Requirement -
Print the lines in the listing below that fall between the line with "-1498.1 | 1.7 |" and the line with "Q: Find the", those two lines included, exactly as they stand and with nothing else.

[Supplied information]

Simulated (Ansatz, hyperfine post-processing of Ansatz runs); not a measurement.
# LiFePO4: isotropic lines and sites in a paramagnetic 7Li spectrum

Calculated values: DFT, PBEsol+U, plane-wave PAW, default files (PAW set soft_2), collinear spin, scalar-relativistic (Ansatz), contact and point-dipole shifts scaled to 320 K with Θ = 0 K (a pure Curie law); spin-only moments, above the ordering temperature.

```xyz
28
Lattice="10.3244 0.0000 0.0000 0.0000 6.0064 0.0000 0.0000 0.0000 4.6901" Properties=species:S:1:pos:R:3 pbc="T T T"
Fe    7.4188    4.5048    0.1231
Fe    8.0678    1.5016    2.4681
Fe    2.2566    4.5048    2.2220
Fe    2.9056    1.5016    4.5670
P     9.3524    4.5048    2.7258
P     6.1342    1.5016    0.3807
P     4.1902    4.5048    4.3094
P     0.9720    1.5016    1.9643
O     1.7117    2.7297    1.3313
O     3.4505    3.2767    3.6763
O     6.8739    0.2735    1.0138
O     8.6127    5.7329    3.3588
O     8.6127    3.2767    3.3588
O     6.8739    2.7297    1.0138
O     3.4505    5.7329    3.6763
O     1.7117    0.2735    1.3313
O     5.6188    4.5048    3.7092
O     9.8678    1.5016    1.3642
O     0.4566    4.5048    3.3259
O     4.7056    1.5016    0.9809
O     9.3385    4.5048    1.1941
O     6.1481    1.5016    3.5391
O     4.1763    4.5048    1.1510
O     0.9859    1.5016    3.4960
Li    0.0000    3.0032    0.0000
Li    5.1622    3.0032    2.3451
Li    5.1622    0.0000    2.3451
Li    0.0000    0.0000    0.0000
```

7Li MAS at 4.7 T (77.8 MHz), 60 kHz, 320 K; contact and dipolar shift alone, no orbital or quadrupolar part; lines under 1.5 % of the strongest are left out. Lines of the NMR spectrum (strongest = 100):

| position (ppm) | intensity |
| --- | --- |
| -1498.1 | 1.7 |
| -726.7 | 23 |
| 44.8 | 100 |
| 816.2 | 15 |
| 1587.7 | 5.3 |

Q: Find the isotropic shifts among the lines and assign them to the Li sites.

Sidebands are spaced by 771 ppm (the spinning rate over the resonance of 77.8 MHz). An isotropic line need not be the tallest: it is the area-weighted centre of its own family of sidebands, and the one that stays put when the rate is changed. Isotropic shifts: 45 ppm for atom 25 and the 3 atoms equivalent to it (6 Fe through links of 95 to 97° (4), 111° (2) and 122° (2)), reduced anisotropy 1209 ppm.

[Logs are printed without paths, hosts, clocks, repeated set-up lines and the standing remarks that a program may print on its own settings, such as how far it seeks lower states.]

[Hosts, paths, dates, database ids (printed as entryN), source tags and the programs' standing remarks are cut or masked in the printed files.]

[/Supplied information]

Expected answer -
| -1498.1 | 1.7 |
| -726.7 | 23 |
| 44.8 | 100 |
| 816.2 | 15 |
| 1587.7 | 5.3 |

Q: Find the isotropic shifts among the lines and assign them to the Li sites.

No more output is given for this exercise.